_REQUIRED ACTION:_ Up to and including the line with "System: TlCl, 1", output the records exactly as they appear.

_EXERCISE DATA:_
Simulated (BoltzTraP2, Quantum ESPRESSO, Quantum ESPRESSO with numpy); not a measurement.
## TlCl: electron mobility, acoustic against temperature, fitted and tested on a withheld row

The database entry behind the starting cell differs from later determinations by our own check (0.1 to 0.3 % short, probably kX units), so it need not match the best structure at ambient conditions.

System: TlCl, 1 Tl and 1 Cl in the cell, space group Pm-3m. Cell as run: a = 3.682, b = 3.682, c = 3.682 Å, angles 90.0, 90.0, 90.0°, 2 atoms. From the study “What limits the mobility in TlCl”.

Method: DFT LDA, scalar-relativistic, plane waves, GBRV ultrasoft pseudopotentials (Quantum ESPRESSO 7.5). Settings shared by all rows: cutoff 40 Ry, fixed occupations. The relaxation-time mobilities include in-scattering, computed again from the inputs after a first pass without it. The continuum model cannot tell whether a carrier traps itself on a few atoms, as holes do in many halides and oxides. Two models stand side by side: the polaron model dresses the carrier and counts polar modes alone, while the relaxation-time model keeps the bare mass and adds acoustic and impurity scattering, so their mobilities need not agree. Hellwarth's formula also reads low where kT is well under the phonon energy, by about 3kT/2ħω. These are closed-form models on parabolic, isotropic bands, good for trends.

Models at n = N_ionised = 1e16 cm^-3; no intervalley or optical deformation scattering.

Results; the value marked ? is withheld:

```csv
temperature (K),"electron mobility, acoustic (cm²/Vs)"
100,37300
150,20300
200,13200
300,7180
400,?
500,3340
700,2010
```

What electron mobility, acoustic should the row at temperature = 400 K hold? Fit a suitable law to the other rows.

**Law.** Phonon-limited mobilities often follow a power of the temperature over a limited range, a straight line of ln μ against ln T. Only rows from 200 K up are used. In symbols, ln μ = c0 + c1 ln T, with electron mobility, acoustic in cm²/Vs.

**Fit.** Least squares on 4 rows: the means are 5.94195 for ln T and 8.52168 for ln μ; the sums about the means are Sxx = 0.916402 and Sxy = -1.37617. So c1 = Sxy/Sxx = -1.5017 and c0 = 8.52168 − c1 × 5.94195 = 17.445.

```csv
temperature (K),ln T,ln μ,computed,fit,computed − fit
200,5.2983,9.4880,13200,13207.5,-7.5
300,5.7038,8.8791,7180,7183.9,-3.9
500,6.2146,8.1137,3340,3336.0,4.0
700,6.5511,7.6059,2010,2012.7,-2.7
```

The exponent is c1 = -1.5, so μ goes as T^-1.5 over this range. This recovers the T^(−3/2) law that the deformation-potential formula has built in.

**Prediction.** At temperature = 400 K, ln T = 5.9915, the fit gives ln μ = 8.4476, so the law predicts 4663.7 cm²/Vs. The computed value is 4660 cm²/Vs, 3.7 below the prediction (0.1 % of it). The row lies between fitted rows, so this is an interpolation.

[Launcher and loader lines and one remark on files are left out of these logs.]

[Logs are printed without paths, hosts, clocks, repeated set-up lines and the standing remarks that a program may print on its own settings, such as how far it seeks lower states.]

_EXPECTED ANSWER:_
Simulated (BoltzTraP2, Quantum ESPRESSO, Quantum ESPRESSO with numpy); not a measurement.
## TlCl: electron mobility, acoustic against temperature, fitted and tested on a withheld row

The database entry behind the starting cell differs from later determinations by our own check (0.1 to 0.3 % short, probably kX units), so it need not match the best structure at ambient conditions.

System: TlCl, 1 Tl and 1 Cl in the cell, space group Pm-3m. Cell as run: a = 3.682, b = 3.682, c = 3.682 Å, angles 90.0, 90.0, 90.0°, 2 atoms. From the study “What limits the mobility in TlCl”.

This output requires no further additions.